*** Opening Source material ***

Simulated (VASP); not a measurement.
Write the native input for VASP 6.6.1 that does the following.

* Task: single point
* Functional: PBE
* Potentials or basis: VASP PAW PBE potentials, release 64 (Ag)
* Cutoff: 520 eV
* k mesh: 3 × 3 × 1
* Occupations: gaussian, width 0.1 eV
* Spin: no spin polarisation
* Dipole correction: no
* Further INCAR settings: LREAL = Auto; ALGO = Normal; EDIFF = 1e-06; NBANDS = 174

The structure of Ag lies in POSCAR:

*** Closing Source material ***

**Requirement**
Go through the material above and output exactly the lines from the one containing "mesh: 3 × 3 × 1" through the one containing "NBANDS = 174".

**Response area**
* k mesh: 3 × 3 × 1
* Occupations: gaussian, width 0.1 eV
* Spin: no spin polarisation
* Dipole correction: no
* Further INCAR settings: LREAL = Auto; ALGO = Normal; EDIFF = 1e-06; NBANDS = 174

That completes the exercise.